Data under study Start Marker
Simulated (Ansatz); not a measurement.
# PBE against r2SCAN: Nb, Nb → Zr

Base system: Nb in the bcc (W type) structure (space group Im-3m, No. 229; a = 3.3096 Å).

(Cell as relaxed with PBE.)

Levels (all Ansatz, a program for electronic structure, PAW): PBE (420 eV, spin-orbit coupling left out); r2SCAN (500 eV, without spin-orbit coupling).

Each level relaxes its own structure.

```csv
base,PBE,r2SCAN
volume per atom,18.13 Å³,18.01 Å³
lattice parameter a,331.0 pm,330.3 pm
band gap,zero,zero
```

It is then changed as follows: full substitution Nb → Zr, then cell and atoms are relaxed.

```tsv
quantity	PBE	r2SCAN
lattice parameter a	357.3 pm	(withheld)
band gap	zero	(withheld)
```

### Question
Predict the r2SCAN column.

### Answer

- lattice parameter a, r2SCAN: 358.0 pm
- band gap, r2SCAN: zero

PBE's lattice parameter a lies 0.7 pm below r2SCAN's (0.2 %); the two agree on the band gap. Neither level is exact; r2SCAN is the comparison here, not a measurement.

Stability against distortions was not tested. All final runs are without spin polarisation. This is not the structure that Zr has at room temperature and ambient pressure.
Data under study End Marker

> [Exercise]: Word for word, restate all of the entries.

> [Written reply]:
Simulated (Ansatz); not a measurement.
# PBE against r2SCAN: Nb, Nb → Zr

Base system: Nb in the bcc (W type) structure (space group Im-3m, No. 229; a = 3.3096 Å).

(Cell as relaxed with PBE.)

Levels (all Ansatz, a program for electronic structure, PAW): PBE (420 eV, spin-orbit coupling left out); r2SCAN (500 eV, without spin-orbit coupling).

Each level relaxes its own structure.

```csv
base,PBE,r2SCAN
volume per atom,18.13 Å³,18.01 Å³
lattice parameter a,331.0 pm,330.3 pm
band gap,zero,zero
```

It is then changed as follows: full substitution Nb → Zr, then cell and atoms are relaxed.

```tsv
quantity	PBE	r2SCAN
lattice parameter a	357.3 pm	(withheld)
band gap	zero	(withheld)
```

### Question
Predict the r2SCAN column.

### Answer

- lattice parameter a, r2SCAN: 358.0 pm
- band gap, r2SCAN: zero

PBE's lattice parameter a lies 0.7 pm below r2SCAN's (0.2 %); the two agree on the band gap. Neither level is exact; r2SCAN is the comparison here, not a measurement.

Stability against distortions was not tested. All final runs are without spin polarisation. This is not the structure that Zr has at room temperature and ambient pressure.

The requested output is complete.